◆ EXTRACTED RECORDS:
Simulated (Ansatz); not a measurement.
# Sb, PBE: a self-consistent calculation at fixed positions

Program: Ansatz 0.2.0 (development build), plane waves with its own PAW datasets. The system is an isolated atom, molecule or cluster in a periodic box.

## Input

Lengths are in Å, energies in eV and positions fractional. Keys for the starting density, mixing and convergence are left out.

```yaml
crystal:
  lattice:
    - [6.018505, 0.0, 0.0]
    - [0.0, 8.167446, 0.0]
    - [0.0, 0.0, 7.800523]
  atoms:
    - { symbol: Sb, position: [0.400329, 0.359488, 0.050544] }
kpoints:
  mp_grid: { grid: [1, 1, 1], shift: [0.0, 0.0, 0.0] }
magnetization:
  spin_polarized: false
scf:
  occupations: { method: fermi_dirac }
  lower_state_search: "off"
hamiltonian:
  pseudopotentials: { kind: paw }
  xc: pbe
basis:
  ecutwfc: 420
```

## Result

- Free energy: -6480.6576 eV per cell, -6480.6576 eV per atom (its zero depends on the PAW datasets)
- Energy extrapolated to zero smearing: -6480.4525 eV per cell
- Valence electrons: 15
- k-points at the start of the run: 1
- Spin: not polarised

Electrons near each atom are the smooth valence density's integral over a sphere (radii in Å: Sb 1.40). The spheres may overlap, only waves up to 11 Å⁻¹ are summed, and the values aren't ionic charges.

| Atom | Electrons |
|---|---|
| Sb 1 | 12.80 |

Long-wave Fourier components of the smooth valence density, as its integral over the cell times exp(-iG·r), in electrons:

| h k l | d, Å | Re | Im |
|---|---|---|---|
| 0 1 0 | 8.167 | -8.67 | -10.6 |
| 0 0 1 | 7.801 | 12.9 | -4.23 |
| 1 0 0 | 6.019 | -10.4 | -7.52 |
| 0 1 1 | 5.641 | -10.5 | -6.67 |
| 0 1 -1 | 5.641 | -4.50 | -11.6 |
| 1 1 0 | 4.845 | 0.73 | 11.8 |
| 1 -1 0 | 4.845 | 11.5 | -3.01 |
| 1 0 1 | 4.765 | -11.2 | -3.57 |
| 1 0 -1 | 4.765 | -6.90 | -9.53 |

◆ TASK ITEM:
Would you retype the lines above from the one with "Å | Re | Im |" down to the one with "0.73 | 11.8 |", word for word, both ends included and no other lines?

◆ TASK ANSWER:
| h k l | d, Å | Re | Im |
|---|---|---|---|
| 0 1 0 | 8.167 | -8.67 | -10.6 |
| 0 0 1 | 7.801 | 12.9 | -4.23 |
| 1 0 0 | 6.019 | -10.4 | -7.52 |
| 0 1 1 | 5.641 | -10.5 | -6.67 |
| 0 1 -1 | 5.641 | -4.50 | -11.6 |
| 1 1 0 | 4.845 | 0.73 | 11.8 |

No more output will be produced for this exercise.